Top to bottom, give the entries again exactly as written.

------------------------

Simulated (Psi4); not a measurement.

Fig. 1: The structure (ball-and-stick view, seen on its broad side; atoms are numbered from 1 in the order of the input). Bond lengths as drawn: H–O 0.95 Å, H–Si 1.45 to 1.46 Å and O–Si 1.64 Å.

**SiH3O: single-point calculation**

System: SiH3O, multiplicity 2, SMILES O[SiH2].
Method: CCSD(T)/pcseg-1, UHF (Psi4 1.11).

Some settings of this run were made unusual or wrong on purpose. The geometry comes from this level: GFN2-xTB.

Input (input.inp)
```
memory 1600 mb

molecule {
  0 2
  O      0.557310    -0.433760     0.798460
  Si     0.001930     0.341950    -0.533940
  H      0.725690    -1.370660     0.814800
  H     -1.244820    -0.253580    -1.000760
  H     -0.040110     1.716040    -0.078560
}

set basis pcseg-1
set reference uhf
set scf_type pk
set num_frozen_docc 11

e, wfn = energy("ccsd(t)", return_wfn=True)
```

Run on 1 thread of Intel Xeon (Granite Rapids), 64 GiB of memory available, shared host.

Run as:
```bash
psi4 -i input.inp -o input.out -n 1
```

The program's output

------------------------

** ANSWER SECTION **
Simulated (Psi4); not a measurement.

Fig. 1: The structure (ball-and-stick view, seen on its broad side; atoms are numbered from 1 in the order of the input). Bond lengths as drawn: H–O 0.95 Å, H–Si 1.45 to 1.46 Å and O–Si 1.64 Å.

**SiH3O: single-point calculation**

System: SiH3O, multiplicity 2, SMILES O[SiH2].
Method: CCSD(T)/pcseg-1, UHF (Psi4 1.11).

Some settings of this run were made unusual or wrong on purpose. The geometry comes from this level: GFN2-xTB.

Input (input.inp)
```
memory 1600 mb

molecule {
  0 2
  O      0.557310    -0.433760     0.798460
  Si     0.001930     0.341950    -0.533940
  H      0.725690    -1.370660     0.814800
  H     -1.244820    -0.253580    -1.000760
  H     -0.040110     1.716040    -0.078560
}

set basis pcseg-1
set reference uhf
set scf_type pk
set num_frozen_docc 11

e, wfn = energy("ccsd(t)", return_wfn=True)
```

Run on 1 thread of Intel Xeon (Granite Rapids), 64 GiB of memory available, shared host.

Run as:
```bash
psi4 -i input.inp -o input.out -n 1
```

The program's output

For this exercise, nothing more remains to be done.